### Action item
Every record must come back exactly as given.

### Excerpted data
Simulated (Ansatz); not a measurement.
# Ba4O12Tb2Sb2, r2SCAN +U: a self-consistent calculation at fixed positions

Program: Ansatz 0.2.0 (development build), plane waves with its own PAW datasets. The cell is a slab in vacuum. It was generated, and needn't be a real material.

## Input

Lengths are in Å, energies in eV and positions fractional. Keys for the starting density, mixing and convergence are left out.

### Solution
Simulated (Ansatz); not a measurement.
# Ba4O12Tb2Sb2, r2SCAN +U: a self-consistent calculation at fixed positions

Program: Ansatz 0.2.0 (development build), plane waves with its own PAW datasets. The cell is a slab in vacuum. It was generated, and needn't be a real material.

## Input

Lengths are in Å, energies in eV and positions fractional. Keys for the starting density, mixing and convergence are left out.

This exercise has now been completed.